All of the entries below must be copied out exactly.

================

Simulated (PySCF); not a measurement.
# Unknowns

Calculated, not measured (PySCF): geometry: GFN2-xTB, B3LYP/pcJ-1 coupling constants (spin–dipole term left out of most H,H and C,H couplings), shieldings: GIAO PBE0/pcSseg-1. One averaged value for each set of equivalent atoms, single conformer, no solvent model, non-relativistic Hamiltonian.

================

* _WRITTEN ANSWER_:
Simulated (PySCF); not a measurement.
# Unknowns

Calculated, not measured (PySCF): geometry: GFN2-xTB, B3LYP/pcJ-1 coupling constants (spin–dipole term left out of most H,H and C,H couplings), shieldings: GIAO PBE0/pcSseg-1. One averaged value for each set of equivalent atoms, single conformer, no solvent model, non-relativistic Hamiltonian.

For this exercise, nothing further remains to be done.